Once the data has been read, print it back in full, exactly.

------------------------------

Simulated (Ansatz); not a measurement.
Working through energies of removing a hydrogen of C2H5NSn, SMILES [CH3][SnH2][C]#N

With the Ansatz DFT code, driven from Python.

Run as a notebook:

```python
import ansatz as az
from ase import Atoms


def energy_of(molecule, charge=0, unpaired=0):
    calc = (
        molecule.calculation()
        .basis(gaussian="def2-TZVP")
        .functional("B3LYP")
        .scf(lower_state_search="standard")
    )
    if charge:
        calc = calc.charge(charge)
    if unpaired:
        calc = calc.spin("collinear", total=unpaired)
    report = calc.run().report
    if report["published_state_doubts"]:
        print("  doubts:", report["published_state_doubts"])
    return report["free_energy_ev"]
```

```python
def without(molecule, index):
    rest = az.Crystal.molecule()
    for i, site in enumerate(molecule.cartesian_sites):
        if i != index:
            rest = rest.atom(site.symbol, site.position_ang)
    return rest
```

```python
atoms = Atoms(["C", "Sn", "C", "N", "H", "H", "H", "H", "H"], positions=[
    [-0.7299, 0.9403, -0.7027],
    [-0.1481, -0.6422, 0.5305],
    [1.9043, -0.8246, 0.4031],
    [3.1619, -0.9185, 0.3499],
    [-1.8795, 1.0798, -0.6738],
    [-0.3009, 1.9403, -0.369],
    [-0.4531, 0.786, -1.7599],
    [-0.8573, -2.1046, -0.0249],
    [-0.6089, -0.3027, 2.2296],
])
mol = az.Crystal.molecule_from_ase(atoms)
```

------------------------------

• **Exercise output**:
Simulated (Ansatz); not a measurement.
Working through energies of removing a hydrogen of C2H5NSn, SMILES [CH3][SnH2][C]#N

With the Ansatz DFT code, driven from Python.

Run as a notebook:

```python
import ansatz as az
from ase import Atoms


def energy_of(molecule, charge=0, unpaired=0):
    calc = (
        molecule.calculation()
        .basis(gaussian="def2-TZVP")
        .functional("B3LYP")
        .scf(lower_state_search="standard")
    )
    if charge:
        calc = calc.charge(charge)
    if unpaired:
        calc = calc.spin("collinear", total=unpaired)
    report = calc.run().report
    if report["published_state_doubts"]:
        print("  doubts:", report["published_state_doubts"])
    return report["free_energy_ev"]
```

```python
def without(molecule, index):
    rest = az.Crystal.molecule()
    for i, site in enumerate(molecule.cartesian_sites):
        if i != index:
            rest = rest.atom(site.symbol, site.position_ang)
    return rest
```

```python
atoms = Atoms(["C", "Sn", "C", "N", "H", "H", "H", "H", "H"], positions=[
    [-0.7299, 0.9403, -0.7027],
    [-0.1481, -0.6422, 0.5305],
    [1.9043, -0.8246, 0.4031],
    [3.1619, -0.9185, 0.3499],
    [-1.8795, 1.0798, -0.6738],
    [-0.3009, 1.9403, -0.369],
    [-0.4531, 0.786, -1.7599],
    [-0.8573, -2.1046, -0.0249],
    [-0.6089, -0.3027, 2.2296],
])
mol = az.Crystal.molecule_from_ase(atoms)
```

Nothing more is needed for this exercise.